» INFORMATION SHOWN:
^^^^
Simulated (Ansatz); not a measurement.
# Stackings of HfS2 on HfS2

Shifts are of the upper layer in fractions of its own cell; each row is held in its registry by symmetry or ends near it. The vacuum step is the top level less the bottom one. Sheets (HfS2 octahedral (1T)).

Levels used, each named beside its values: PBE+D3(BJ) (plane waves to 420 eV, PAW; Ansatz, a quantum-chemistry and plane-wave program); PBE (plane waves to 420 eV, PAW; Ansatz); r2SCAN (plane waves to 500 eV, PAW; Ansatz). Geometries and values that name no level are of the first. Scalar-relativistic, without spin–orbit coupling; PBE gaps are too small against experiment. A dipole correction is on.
^^^^

» WORK ORDER: Retype the material above from start to finish without any changes.

» EXERCISE RESPONSE:
Simulated (Ansatz); not a measurement.
# Stackings of HfS2 on HfS2

Shifts are of the upper layer in fractions of its own cell; each row is held in its registry by symmetry or ends near it. The vacuum step is the top level less the bottom one. Sheets (HfS2 octahedral (1T)).

Levels used, each named beside its values: PBE+D3(BJ) (plane waves to 420 eV, PAW; Ansatz, a quantum-chemistry and plane-wave program); PBE (plane waves to 420 eV, PAW; Ansatz); r2SCAN (plane waves to 500 eV, PAW; Ansatz). Geometries and values that name no level are of the first. Scalar-relativistic, without spin–orbit coupling; PBE gaps are too small against experiment. A dipole correction is on.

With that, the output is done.